==================================================

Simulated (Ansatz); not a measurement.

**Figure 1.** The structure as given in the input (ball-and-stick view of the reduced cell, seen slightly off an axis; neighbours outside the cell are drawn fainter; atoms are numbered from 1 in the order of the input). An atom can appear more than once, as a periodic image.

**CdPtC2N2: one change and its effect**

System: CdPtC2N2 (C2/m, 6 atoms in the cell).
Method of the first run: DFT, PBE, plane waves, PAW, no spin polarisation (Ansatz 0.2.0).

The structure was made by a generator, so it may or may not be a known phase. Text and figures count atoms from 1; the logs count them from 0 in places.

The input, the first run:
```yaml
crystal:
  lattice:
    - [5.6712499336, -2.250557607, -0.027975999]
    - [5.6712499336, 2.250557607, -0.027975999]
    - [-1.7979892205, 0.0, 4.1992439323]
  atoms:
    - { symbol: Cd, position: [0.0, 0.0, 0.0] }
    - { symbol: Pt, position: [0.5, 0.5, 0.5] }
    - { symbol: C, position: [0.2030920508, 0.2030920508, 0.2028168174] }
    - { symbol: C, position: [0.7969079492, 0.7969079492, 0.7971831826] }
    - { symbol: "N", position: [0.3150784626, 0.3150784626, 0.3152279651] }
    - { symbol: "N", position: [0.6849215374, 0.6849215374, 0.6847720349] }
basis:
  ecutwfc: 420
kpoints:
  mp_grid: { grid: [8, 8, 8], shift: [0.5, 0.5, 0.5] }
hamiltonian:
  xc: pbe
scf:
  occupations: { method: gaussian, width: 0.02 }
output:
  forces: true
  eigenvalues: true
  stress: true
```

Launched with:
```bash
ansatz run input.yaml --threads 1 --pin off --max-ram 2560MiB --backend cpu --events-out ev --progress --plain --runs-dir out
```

==================================================

▶ **Task item**: Your task is to retype the records above exactly.

▶ **Written response**:
Simulated (Ansatz); not a measurement.

**Figure 1.** The structure as given in the input (ball-and-stick view of the reduced cell, seen slightly off an axis; neighbours outside the cell are drawn fainter; atoms are numbered from 1 in the order of the input). An atom can appear more than once, as a periodic image.

**CdPtC2N2: one change and its effect**

System: CdPtC2N2 (C2/m, 6 atoms in the cell).
Method of the first run: DFT, PBE, plane waves, PAW, no spin polarisation (Ansatz 0.2.0).

The structure was made by a generator, so it may or may not be a known phase. Text and figures count atoms from 1; the logs count them from 0 in places.

The input, the first run:
```yaml
crystal:
  lattice:
    - [5.6712499336, -2.250557607, -0.027975999]
    - [5.6712499336, 2.250557607, -0.027975999]
    - [-1.7979892205, 0.0, 4.1992439323]
  atoms:
    - { symbol: Cd, position: [0.0, 0.0, 0.0] }
    - { symbol: Pt, position: [0.5, 0.5, 0.5] }
    - { symbol: C, position: [0.2030920508, 0.2030920508, 0.2028168174] }
    - { symbol: C, position: [0.7969079492, 0.7969079492, 0.7971831826] }
    - { symbol: "N", position: [0.3150784626, 0.3150784626, 0.3152279651] }
    - { symbol: "N", position: [0.6849215374, 0.6849215374, 0.6847720349] }
basis:
  ecutwfc: 420
kpoints:
  mp_grid: { grid: [8, 8, 8], shift: [0.5, 0.5, 0.5] }
hamiltonian:
  xc: pbe
scf:
  occupations: { method: gaussian, width: 0.02 }
output:
  forces: true
  eigenvalues: true
  stress: true
```

Launched with:
```bash
ansatz run input.yaml --threads 1 --pin off --max-ram 2560MiB --backend cpu --events-out ev --progress --plain --runs-dir out
```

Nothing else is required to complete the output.